Work item:
Write out the records again, exactly, leaving none out.

..............................

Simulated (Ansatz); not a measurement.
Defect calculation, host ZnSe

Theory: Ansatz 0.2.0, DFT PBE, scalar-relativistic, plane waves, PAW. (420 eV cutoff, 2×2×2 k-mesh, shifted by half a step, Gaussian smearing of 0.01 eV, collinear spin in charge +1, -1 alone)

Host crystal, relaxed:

..............................

Exercise answer:
Simulated (Ansatz); not a measurement.
Defect calculation, host ZnSe

Theory: Ansatz 0.2.0, DFT PBE, scalar-relativistic, plane waves, PAW. (420 eV cutoff, 2×2×2 k-mesh, shifted by half a step, Gaussian smearing of 0.01 eV, collinear spin in charge +1, -1 alone)

Host crystal, relaxed:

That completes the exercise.